· · · · ·

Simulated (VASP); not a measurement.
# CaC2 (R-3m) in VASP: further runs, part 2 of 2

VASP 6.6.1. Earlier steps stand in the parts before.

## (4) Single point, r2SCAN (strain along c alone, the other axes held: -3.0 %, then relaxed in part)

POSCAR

· · · · ·

**Assigned task:**
None of the lines above may be skipped. Transcribe each one exactly.

**Answer section:**
Simulated (VASP); not a measurement.
# CaC2 (R-3m) in VASP: further runs, part 2 of 2

VASP 6.6.1. Earlier steps stand in the parts before.

## (4) Single point, r2SCAN (strain along c alone, the other axes held: -3.0 %, then relaxed in part)

POSCAR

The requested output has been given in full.